# Supplied information:
***
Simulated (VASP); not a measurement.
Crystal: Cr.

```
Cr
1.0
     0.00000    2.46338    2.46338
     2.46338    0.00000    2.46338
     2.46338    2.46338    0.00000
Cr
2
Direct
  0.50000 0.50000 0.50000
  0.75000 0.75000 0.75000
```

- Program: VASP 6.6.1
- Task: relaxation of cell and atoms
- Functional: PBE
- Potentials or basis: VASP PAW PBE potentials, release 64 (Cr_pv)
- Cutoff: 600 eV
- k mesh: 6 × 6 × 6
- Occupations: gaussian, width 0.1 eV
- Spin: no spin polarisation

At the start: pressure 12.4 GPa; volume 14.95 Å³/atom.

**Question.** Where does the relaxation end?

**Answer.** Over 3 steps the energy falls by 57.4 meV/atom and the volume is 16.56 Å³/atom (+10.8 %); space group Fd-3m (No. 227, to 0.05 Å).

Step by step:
***

# Exercise:
The required output is every line above from the one with "- Program: VASP 6.6.1" down to the one with "to 0.05 Å).", restated word for word, ends included.

# Task response:
- Program: VASP 6.6.1
- Task: relaxation of cell and atoms
- Functional: PBE
- Potentials or basis: VASP PAW PBE potentials, release 64 (Cr_pv)
- Cutoff: 600 eV
- k mesh: 6 × 6 × 6
- Occupations: gaussian, width 0.1 eV
- Spin: no spin polarisation

At the start: pressure 12.4 GPa; volume 14.95 Å³/atom.

**Question.** Where does the relaxation end?

**Answer.** Over 3 steps the energy falls by 57.4 meV/atom and the volume is 16.56 Å³/atom (+10.8 %); space group Fd-3m (No. 227, to 0.05 Å).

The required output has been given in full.